Provided data:
● ● ● ●
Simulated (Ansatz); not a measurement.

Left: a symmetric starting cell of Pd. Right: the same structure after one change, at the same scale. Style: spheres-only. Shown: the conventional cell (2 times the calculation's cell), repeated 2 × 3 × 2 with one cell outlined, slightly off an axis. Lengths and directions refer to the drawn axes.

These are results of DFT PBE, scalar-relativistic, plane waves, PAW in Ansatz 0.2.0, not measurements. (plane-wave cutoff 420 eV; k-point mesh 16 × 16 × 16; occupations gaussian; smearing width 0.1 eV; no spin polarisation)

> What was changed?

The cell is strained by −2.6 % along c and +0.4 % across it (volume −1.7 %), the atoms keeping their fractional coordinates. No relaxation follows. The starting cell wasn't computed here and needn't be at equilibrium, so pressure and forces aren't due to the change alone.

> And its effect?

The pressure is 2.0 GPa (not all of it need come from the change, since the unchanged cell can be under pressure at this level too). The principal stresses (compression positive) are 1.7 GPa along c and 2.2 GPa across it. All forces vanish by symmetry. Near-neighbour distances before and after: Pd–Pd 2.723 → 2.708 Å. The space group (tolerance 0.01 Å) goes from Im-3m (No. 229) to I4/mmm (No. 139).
● ● ● ●

Task item:
Give back the records word for word. Start at the first line, end at the line containing "What was changed?", and include both.

Task output:
Simulated (Ansatz); not a measurement.

Left: a symmetric starting cell of Pd. Right: the same structure after one change, at the same scale. Style: spheres-only. Shown: the conventional cell (2 times the calculation's cell), repeated 2 × 3 × 2 with one cell outlined, slightly off an axis. Lengths and directions refer to the drawn axes.

These are results of DFT PBE, scalar-relativistic, plane waves, PAW in Ansatz 0.2.0, not measurements. (plane-wave cutoff 420 eV; k-point mesh 16 × 16 × 16; occupations gaussian; smearing width 0.1 eV; no spin polarisation)

> What was changed?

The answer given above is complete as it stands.